Supplied entries Block Start
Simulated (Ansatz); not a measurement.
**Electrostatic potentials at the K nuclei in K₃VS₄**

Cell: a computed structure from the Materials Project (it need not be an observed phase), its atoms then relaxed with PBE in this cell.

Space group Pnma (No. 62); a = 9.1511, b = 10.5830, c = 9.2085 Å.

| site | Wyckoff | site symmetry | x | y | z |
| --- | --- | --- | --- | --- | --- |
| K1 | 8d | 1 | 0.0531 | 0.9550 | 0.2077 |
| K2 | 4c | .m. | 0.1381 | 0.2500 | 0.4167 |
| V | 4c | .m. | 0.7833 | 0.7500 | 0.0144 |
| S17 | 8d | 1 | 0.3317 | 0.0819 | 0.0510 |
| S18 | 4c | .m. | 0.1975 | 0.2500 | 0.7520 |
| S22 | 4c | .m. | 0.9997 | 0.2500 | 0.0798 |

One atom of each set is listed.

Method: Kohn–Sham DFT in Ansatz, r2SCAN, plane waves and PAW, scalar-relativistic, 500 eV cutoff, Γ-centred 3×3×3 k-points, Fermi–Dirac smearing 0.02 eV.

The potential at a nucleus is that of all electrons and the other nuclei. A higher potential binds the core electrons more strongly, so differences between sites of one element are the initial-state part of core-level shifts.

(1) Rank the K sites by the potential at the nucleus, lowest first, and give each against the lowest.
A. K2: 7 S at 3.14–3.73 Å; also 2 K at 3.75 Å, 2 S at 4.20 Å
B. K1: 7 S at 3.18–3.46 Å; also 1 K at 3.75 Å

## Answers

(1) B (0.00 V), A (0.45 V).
Supplied entries Block End

The listing above holds a line with "Space group Pnma" and a line with "Method: Kohn–Sham DFT". Print the stretch from the first through the second, exactly and alone.

Space group Pnma (No. 62); a = 9.1511, b = 10.5830, c = 9.2085 Å.

| site | Wyckoff | site symmetry | x | y | z |
| --- | --- | --- | --- | --- | --- |
| K1 | 8d | 1 | 0.0531 | 0.9550 | 0.2077 |
| K2 | 4c | .m. | 0.1381 | 0.2500 | 0.4167 |
| V | 4c | .m. | 0.7833 | 0.7500 | 0.0144 |
| S17 | 8d | 1 | 0.3317 | 0.0819 | 0.0510 |
| S18 | 4c | .m. | 0.1975 | 0.2500 | 0.7520 |
| S22 | 4c | .m. | 0.9997 | 0.2500 | 0.0798 |

One atom of each set is listed.

Method: Kohn–Sham DFT in Ansatz, r2SCAN, plane waves and PAW, scalar-relativistic, 500 eV cutoff, Γ-centred 3×3×3 k-points, Fermi–Dirac smearing 0.02 eV.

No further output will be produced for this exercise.